DATA EXTRACTS START

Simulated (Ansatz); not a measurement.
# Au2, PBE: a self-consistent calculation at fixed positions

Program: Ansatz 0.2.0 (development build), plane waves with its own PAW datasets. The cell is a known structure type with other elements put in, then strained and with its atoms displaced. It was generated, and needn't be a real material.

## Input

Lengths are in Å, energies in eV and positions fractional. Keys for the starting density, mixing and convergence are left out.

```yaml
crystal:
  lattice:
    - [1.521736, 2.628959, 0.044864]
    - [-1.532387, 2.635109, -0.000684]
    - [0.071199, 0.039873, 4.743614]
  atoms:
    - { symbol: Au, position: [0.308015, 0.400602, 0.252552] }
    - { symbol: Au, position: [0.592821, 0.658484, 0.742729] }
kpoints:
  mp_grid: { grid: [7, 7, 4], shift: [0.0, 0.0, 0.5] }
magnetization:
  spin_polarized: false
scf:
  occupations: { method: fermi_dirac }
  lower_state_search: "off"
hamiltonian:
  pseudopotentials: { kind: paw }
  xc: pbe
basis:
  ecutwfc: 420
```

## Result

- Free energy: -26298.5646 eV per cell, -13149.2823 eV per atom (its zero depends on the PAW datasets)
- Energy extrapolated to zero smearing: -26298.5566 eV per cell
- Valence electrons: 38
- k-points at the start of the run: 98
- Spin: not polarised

DATA EXTRACTS END

ACTION ITEM:
Lines from the start of the material through the line containing "- k-points at the start of the run: 98" are wanted. Write them out exactly.

TASK SOLUTION:
Simulated (Ansatz); not a measurement.
# Au2, PBE: a self-consistent calculation at fixed positions

Program: Ansatz 0.2.0 (development build), plane waves with its own PAW datasets. The cell is a known structure type with other elements put in, then strained and with its atoms displaced. It was generated, and needn't be a real material.

## Input

Lengths are in Å, energies in eV and positions fractional. Keys for the starting density, mixing and convergence are left out.

```yaml
crystal:
  lattice:
    - [1.521736, 2.628959, 0.044864]
    - [-1.532387, 2.635109, -0.000684]
    - [0.071199, 0.039873, 4.743614]
  atoms:
    - { symbol: Au, position: [0.308015, 0.400602, 0.252552] }
    - { symbol: Au, position: [0.592821, 0.658484, 0.742729] }
kpoints:
  mp_grid: { grid: [7, 7, 4], shift: [0.0, 0.0, 0.5] }
magnetization:
  spin_polarized: false
scf:
  occupations: { method: fermi_dirac }
  lower_state_search: "off"
hamiltonian:
  pseudopotentials: { kind: paw }
  xc: pbe
basis:
  ecutwfc: 420
```

## Result

- Free energy: -26298.5646 eV per cell, -13149.2823 eV per atom (its zero depends on the PAW datasets)
- Energy extrapolated to zero smearing: -26298.5566 eV per cell
- Valence electrons: 38
- k-points at the start of the run: 98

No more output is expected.